— RECORDED INFORMATION —
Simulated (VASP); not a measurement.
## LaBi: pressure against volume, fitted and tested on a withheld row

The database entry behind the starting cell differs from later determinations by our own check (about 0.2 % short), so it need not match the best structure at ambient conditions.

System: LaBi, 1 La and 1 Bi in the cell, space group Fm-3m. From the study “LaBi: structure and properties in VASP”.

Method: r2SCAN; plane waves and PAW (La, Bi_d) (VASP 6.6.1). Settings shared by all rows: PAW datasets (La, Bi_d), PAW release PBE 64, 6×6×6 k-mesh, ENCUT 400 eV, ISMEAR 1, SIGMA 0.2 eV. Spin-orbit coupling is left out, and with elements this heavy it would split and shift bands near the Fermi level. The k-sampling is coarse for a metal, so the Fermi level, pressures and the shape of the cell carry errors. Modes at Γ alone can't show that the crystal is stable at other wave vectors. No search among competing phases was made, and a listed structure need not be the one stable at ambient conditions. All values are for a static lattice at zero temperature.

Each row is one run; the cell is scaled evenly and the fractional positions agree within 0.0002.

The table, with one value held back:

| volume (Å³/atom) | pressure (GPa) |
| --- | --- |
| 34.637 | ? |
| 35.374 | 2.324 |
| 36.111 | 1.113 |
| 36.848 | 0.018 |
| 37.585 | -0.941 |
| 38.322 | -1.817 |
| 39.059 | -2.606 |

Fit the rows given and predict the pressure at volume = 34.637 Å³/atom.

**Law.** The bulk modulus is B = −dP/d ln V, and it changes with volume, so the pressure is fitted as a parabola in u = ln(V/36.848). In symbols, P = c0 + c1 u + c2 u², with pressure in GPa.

— BRIEF —
Using the entries above, output exactly the lines between the line holding "35.374 | 2.324 |" and the line holding "Fit the rows", end lines included, and nothing more.

— TASK ANSWER —
| 35.374 | 2.324 |
| 36.111 | 1.113 |
| 36.848 | 0.018 |
| 37.585 | -0.941 |
| 38.322 | -1.817 |
| 39.059 | -2.606 |

Fit the rows given and predict the pressure at volume = 34.637 Å³/atom.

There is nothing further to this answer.